* Action item *
Reproduce the listing exactly, so that no line differs from the original.

* Record extracts *
------------------------------------------------------------------------
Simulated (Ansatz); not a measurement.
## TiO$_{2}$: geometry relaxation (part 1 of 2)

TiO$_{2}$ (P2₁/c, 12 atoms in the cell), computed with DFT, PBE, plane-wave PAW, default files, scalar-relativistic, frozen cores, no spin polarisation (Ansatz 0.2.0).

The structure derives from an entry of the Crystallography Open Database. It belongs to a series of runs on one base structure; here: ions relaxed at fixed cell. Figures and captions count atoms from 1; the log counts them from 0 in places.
------------------------------------------------------------------------

* Exercise answer *
Simulated (Ansatz); not a measurement.
## TiO$_{2}$: geometry relaxation (part 1 of 2)

TiO$_{2}$ (P2₁/c, 12 atoms in the cell), computed with DFT, PBE, plane-wave PAW, default files, scalar-relativistic, frozen cores, no spin polarisation (Ansatz 0.2.0).

The structure derives from an entry of the Crystallography Open Database. It belongs to a series of runs on one base structure; here: ions relaxed at fixed cell. Figures and captions count atoms from 1; the log counts them from 0 in places.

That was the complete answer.